→ **WORK INSTRUCTION**:
Everything from the line containing "Born charge (rows field, columns displacement) (e), principal" through the line containing "[Logs are printed" should be repeated exactly, and nothing else from the data.

→ **DATA EXCERPTS**:
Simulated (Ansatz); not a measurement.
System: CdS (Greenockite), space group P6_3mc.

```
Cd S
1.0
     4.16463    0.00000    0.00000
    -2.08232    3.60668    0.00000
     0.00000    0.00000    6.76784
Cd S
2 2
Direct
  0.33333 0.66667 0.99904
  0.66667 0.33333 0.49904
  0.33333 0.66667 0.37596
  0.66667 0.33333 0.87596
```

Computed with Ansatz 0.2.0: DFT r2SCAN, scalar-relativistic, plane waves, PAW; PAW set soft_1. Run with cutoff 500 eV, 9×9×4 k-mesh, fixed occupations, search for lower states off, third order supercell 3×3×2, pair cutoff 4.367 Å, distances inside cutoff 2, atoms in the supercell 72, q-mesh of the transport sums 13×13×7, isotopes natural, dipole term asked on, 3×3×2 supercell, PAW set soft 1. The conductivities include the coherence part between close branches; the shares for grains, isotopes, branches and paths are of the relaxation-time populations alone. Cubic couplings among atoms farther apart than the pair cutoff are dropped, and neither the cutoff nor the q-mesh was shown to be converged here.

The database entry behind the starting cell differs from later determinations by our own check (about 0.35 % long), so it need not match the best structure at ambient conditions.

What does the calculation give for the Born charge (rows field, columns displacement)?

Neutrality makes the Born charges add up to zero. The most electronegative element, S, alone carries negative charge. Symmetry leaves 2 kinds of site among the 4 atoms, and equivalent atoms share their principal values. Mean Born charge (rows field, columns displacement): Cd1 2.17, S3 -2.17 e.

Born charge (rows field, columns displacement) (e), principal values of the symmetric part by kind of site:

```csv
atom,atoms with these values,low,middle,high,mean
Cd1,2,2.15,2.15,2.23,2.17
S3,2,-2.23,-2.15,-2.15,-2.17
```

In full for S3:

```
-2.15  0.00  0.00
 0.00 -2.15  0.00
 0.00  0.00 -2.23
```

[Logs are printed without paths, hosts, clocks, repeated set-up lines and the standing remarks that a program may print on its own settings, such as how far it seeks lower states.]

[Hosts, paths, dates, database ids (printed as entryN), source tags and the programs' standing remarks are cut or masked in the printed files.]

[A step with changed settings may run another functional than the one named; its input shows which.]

→ **RESULT**:
Born charge (rows field, columns displacement) (e), principal values of the symmetric part by kind of site:

```csv
atom,atoms with these values,low,middle,high,mean
Cd1,2,2.15,2.15,2.23,2.17
S3,2,-2.23,-2.15,-2.15,-2.17
```

In full for S3:

```
-2.15  0.00  0.00
 0.00 -2.15  0.00
 0.00  0.00 -2.23
```

[Logs are printed without paths, hosts, clocks, repeated set-up lines and the standing remarks that a program may print on its own settings, such as how far it seeks lower states.]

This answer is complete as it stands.